= = = = =

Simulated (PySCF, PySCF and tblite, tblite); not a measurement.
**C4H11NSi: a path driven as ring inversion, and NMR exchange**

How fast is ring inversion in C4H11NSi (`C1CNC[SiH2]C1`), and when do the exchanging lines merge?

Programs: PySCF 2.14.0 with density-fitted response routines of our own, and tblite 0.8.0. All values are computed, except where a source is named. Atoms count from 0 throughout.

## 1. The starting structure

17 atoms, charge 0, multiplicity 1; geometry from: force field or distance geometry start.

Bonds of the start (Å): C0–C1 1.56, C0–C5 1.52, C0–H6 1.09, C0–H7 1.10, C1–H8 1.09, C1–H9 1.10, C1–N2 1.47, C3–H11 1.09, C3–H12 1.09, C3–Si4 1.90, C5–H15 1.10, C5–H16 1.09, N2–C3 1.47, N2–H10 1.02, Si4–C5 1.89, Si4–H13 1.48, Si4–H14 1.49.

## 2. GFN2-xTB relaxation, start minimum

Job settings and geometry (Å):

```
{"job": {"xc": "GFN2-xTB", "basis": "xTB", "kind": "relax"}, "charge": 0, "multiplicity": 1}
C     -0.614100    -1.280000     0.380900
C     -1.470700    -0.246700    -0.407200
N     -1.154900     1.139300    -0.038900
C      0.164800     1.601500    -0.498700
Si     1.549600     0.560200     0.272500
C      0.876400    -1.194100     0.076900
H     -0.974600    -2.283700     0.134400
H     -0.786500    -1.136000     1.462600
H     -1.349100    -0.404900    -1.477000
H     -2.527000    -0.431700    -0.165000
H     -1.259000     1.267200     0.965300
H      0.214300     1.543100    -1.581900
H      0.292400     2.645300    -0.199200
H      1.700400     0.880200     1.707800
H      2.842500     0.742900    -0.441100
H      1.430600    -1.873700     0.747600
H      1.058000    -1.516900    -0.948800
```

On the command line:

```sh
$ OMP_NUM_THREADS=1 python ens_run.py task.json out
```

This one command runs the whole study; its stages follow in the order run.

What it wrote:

= = = = =

Could you restate word for word the lines above, from the one that contains "17 atoms, charge" through the one that contains "This one command", and no others?

17 atoms, charge 0, multiplicity 1; geometry from: force field or distance geometry start.

Bonds of the start (Å): C0–C1 1.56, C0–C5 1.52, C0–H6 1.09, C0–H7 1.10, C1–H8 1.09, C1–H9 1.10, C1–N2 1.47, C3–H11 1.09, C3–H12 1.09, C3–Si4 1.90, C5–H15 1.10, C5–H16 1.09, N2–C3 1.47, N2–H10 1.02, Si4–C5 1.89, Si4–H13 1.48, Si4–H14 1.49.

## 2. GFN2-xTB relaxation, start minimum

Job settings and geometry (Å):

```
{"job": {"xc": "GFN2-xTB", "basis": "xTB", "kind": "relax"}, "charge": 0, "multiplicity": 1}
C     -0.614100    -1.280000     0.380900
C     -1.470700    -0.246700    -0.407200
N     -1.154900     1.139300    -0.038900
C      0.164800     1.601500    -0.498700
Si     1.549600     0.560200     0.272500
C      0.876400    -1.194100     0.076900
H     -0.974600    -2.283700     0.134400
H     -0.786500    -1.136000     1.462600
H     -1.349100    -0.404900    -1.477000
H     -2.527000    -0.431700    -0.165000
H     -1.259000     1.267200     0.965300
H      0.214300     1.543100    -1.581900
H      0.292400     2.645300    -0.199200
H      1.700400     0.880200     1.707800
H      2.842500     0.742900    -0.441100
H      1.430600    -1.873700     0.747600
H      1.058000    -1.516900    -0.948800
```

On the command line:

```sh
$ OMP_NUM_THREADS=1 python ens_run.py task.json out
```

This one command runs the whole study; its stages follow in the order run.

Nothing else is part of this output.